→ Activity: Could you copy out all of the entries exactly?

*** Opening Material shown ***

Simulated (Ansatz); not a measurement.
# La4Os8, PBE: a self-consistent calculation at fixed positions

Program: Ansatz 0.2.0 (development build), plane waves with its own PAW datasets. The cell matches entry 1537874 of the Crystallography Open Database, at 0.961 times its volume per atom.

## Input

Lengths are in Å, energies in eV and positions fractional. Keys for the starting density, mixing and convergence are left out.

*** Closing Material shown ***

→ Exercise result:
Simulated (Ansatz); not a measurement.
# La4Os8, PBE: a self-consistent calculation at fixed positions

Program: Ansatz 0.2.0 (development build), plane waves with its own PAW datasets. The cell matches entry 1537874 of the Crystallography Open Database, at 0.961 times its volume per atom.

## Input

Lengths are in Å, energies in eV and positions fractional. Keys for the starting density, mixing and convergence are left out.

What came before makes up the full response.